In full and without alteration, write out the data below.

─── Given entries

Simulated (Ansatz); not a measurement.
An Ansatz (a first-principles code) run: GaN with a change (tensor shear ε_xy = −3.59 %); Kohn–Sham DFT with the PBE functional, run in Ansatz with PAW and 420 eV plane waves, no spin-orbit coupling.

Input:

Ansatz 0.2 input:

──────

* [Response]:
Simulated (Ansatz); not a measurement.
An Ansatz (a first-principles code) run: GaN with a change (tensor shear ε_xy = −3.59 %); Kohn–Sham DFT with the PBE functional, run in Ansatz with PAW and 420 eV plane waves, no spin-orbit coupling.

Input:

Ansatz 0.2 input:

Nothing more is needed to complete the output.